- Opening Delimiter -

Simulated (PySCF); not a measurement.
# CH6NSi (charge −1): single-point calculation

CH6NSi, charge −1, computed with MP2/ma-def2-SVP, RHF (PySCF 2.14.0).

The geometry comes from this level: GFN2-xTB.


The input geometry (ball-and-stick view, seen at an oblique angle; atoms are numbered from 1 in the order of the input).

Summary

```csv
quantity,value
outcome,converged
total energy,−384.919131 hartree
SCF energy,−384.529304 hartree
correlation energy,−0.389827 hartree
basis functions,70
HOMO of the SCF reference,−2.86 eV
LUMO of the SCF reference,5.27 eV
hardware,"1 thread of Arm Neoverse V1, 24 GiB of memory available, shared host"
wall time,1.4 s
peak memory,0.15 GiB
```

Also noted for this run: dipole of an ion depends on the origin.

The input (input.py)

- Closing Delimiter -

Work instruction → Lines from the start of the material above through the line containing "Also noted for" are to be duplicated exactly, and only those.

Exercise answer →
Simulated (PySCF); not a measurement.
# CH6NSi (charge −1): single-point calculation

CH6NSi, charge −1, computed with MP2/ma-def2-SVP, RHF (PySCF 2.14.0).

The geometry comes from this level: GFN2-xTB.


The input geometry (ball-and-stick view, seen at an oblique angle; atoms are numbered from 1 in the order of the input).

Summary

```csv
quantity,value
outcome,converged
total energy,−384.919131 hartree
SCF energy,−384.529304 hartree
correlation energy,−0.389827 hartree
basis functions,70
HOMO of the SCF reference,−2.86 eV
LUMO of the SCF reference,5.27 eV
hardware,"1 thread of Arm Neoverse V1, 24 GiB of memory available, shared host"
wall time,1.4 s
peak memory,0.15 GiB
```

Also noted for this run: dipole of an ion depends on the origin.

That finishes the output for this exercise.